■ Activity
Set down, please, without alteration, the lines of the entries below from the first through the one containing "Method: Ansatz 0.2.0, DFT".

■ Data for analysis
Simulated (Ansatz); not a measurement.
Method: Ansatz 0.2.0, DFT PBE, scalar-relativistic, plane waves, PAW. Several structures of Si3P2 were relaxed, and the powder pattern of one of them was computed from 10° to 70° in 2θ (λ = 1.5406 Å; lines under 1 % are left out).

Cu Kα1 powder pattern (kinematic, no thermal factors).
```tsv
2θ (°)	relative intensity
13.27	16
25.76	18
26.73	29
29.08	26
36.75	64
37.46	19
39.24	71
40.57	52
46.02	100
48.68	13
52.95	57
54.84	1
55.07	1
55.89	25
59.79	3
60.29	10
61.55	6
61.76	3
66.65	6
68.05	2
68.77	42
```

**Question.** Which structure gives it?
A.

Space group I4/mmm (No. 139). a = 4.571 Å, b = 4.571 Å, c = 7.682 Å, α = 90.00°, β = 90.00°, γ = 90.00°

■ Exercise response
Simulated (Ansatz); not a measurement.
Method: Ansatz 0.2.0, DFT PBE, scalar-relativistic, plane waves, PAW. Several structures of Si3P2 were relaxed, and the powder pattern of one of them was computed from 10° to 70° in 2θ (λ = 1.5406 Å; lines under 1 % are left out).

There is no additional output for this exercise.